■ **Work instruction**: Everything in the listing below must be set down again exactly.

■ **Data listing**:
.....

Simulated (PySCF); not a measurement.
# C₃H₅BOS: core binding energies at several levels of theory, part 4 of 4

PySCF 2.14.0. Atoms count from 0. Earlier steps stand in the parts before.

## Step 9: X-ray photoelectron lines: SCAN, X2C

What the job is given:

.....

■ **Exercise answer**:
Simulated (PySCF); not a measurement.
# C₃H₅BOS: core binding energies at several levels of theory, part 4 of 4

PySCF 2.14.0. Atoms count from 0. Earlier steps stand in the parts before.

## Step 9: X-ray photoelectron lines: SCAN, X2C

What the job is given:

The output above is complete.